BEGIN Records provided
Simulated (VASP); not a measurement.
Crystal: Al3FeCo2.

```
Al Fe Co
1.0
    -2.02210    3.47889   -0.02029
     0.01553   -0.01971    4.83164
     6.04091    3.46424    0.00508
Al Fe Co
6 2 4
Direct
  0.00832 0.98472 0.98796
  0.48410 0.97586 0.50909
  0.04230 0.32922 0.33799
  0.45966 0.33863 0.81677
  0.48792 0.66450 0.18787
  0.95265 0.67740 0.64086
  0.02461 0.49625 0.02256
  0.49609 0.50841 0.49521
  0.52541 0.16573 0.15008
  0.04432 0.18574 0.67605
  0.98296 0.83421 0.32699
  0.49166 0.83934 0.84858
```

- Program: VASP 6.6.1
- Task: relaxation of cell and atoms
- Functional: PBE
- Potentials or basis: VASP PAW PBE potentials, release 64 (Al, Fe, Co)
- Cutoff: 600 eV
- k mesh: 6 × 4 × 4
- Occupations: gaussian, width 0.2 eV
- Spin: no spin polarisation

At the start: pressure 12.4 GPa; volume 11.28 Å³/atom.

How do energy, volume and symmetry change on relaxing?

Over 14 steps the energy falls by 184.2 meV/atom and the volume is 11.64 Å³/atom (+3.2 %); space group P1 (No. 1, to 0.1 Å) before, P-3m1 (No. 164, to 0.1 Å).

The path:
END Records provided

§ **Work task**: Take the entries above and write them out again unchanged.

§ **Response area**:
Simulated (VASP); not a measurement.
Crystal: Al3FeCo2.

```
Al Fe Co
1.0
    -2.02210    3.47889   -0.02029
     0.01553   -0.01971    4.83164
     6.04091    3.46424    0.00508
Al Fe Co
6 2 4
Direct
  0.00832 0.98472 0.98796
  0.48410 0.97586 0.50909
  0.04230 0.32922 0.33799
  0.45966 0.33863 0.81677
  0.48792 0.66450 0.18787
  0.95265 0.67740 0.64086
  0.02461 0.49625 0.02256
  0.49609 0.50841 0.49521
  0.52541 0.16573 0.15008
  0.04432 0.18574 0.67605
  0.98296 0.83421 0.32699
  0.49166 0.83934 0.84858
```

- Program: VASP 6.6.1
- Task: relaxation of cell and atoms
- Functional: PBE
- Potentials or basis: VASP PAW PBE potentials, release 64 (Al, Fe, Co)
- Cutoff: 600 eV
- k mesh: 6 × 4 × 4
- Occupations: gaussian, width 0.2 eV
- Spin: no spin polarisation

At the start: pressure 12.4 GPa; volume 11.28 Å³/atom.

How do energy, volume and symmetry change on relaxing?

Over 14 steps the energy falls by 184.2 meV/atom and the volume is 11.64 Å³/atom (+3.2 %); space group P1 (No. 1, to 0.1 Å) before, P-3m1 (No. 164, to 0.1 Å).

The path:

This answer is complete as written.